Record set:
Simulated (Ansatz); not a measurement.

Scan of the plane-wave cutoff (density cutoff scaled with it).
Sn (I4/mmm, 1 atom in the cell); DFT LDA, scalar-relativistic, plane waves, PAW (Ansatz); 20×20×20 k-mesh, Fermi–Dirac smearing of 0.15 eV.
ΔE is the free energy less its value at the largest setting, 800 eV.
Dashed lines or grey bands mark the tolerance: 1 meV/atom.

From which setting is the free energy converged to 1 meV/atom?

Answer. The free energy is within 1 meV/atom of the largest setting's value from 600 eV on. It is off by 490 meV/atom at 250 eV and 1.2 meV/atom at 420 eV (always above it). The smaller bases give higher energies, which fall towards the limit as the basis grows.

Required action:
Every entry must be printed again, exactly as it reads.

Your response:
Simulated (Ansatz); not a measurement.

Scan of the plane-wave cutoff (density cutoff scaled with it).
Sn (I4/mmm, 1 atom in the cell); DFT LDA, scalar-relativistic, plane waves, PAW (Ansatz); 20×20×20 k-mesh, Fermi–Dirac smearing of 0.15 eV.
ΔE is the free energy less its value at the largest setting, 800 eV.
Dashed lines or grey bands mark the tolerance: 1 meV/atom.

From which setting is the free energy converged to 1 meV/atom?

Answer. The free energy is within 1 meV/atom of the largest setting's value from 600 eV on. It is off by 490 meV/atom at 250 eV and 1.2 meV/atom at 420 eV (always above it). The smaller bases give higher energies, which fall towards the limit as the basis grows.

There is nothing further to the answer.